Records supplied -
•••
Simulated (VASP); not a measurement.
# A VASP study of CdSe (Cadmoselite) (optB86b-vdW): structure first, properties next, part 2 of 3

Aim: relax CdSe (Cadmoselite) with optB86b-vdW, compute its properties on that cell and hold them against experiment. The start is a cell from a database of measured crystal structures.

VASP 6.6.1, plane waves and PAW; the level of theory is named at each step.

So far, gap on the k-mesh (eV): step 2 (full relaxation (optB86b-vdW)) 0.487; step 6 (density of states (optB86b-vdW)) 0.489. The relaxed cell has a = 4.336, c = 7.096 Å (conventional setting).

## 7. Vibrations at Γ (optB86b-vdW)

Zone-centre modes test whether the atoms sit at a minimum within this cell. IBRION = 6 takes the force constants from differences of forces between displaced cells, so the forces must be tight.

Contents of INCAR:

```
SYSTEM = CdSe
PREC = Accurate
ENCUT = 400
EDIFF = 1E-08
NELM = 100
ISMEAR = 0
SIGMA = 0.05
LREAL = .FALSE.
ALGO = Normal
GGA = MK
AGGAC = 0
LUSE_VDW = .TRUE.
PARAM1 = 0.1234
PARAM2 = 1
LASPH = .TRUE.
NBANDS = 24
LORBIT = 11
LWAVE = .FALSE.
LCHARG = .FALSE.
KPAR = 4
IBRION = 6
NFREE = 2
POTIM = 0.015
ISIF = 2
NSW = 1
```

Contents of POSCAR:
•••

Work instruction -
Write every record out again, unaltered.

Exercise solution -
Simulated (VASP); not a measurement.
# A VASP study of CdSe (Cadmoselite) (optB86b-vdW): structure first, properties next, part 2 of 3

Aim: relax CdSe (Cadmoselite) with optB86b-vdW, compute its properties on that cell and hold them against experiment. The start is a cell from a database of measured crystal structures.

VASP 6.6.1, plane waves and PAW; the level of theory is named at each step.

So far, gap on the k-mesh (eV): step 2 (full relaxation (optB86b-vdW)) 0.487; step 6 (density of states (optB86b-vdW)) 0.489. The relaxed cell has a = 4.336, c = 7.096 Å (conventional setting).

## 7. Vibrations at Γ (optB86b-vdW)

Zone-centre modes test whether the atoms sit at a minimum within this cell. IBRION = 6 takes the force constants from differences of forces between displaced cells, so the forces must be tight.

Contents of INCAR:

```
SYSTEM = CdSe
PREC = Accurate
ENCUT = 400
EDIFF = 1E-08
NELM = 100
ISMEAR = 0
SIGMA = 0.05
LREAL = .FALSE.
ALGO = Normal
GGA = MK
AGGAC = 0
LUSE_VDW = .TRUE.
PARAM1 = 0.1234
PARAM2 = 1
LASPH = .TRUE.
NBANDS = 24
LORBIT = 11
LWAVE = .FALSE.
LCHARG = .FALSE.
KPAR = 4
IBRION = 6
NFREE = 2
POTIM = 0.015
ISIF = 2
NSW = 1
```

Contents of POSCAR:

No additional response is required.